### DATA FOR ANALYSIS
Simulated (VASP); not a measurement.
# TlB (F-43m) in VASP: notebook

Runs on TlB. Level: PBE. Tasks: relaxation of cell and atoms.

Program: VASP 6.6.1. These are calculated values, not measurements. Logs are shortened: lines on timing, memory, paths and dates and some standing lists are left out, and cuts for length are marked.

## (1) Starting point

### WORK ITEM
Return the listing above in its exact form.

### RESULT
Simulated (VASP); not a measurement.
# TlB (F-43m) in VASP: notebook

Runs on TlB. Level: PBE. Tasks: relaxation of cell and atoms.

Program: VASP 6.6.1. These are calculated values, not measurements. Logs are shortened: lines on timing, memory, paths and dates and some standing lists are left out, and cuts for length are marked.

## (1) Starting point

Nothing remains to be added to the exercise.